Exercise »
Everything from the top of the data below through the line with "# WSr2O6CoP2Fe2Se6, PBE: a" should be duplicated exactly, and nothing past it.

>>>
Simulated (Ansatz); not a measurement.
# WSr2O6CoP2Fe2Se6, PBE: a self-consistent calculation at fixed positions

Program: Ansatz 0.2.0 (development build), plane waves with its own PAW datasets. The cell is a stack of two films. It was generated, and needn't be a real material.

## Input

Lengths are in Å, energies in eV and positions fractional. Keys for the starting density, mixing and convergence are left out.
<<<

Written solution »
Simulated (Ansatz); not a measurement.
# WSr2O6CoP2Fe2Se6, PBE: a self-consistent calculation at fixed positions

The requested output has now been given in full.